ENTRIES SHOWN

----------

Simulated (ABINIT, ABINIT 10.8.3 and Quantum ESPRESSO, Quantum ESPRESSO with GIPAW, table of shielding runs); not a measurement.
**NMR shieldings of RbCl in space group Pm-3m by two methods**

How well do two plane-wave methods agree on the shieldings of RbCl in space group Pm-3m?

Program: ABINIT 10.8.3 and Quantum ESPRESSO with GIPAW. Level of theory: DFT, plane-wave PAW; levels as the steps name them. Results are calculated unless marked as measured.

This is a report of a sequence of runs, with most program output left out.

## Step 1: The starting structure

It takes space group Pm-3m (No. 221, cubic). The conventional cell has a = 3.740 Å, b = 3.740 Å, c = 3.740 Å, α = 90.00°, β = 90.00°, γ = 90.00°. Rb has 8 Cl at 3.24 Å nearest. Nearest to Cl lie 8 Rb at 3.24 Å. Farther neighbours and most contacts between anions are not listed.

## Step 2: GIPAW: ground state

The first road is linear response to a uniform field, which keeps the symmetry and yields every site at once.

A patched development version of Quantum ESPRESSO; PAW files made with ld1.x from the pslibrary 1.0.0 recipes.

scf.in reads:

----------

BRIEF
Begin with the line that has "## Step 2: GIPAW: ground state" in the listing above and end after the line that has "A patched development"; output those lines exactly.

WRITTEN REPLY
## Step 2: GIPAW: ground state

The first road is linear response to a uniform field, which keeps the symmetry and yields every site at once.

A patched development version of Quantum ESPRESSO; PAW files made with ld1.x from the pslibrary 1.0.0 recipes.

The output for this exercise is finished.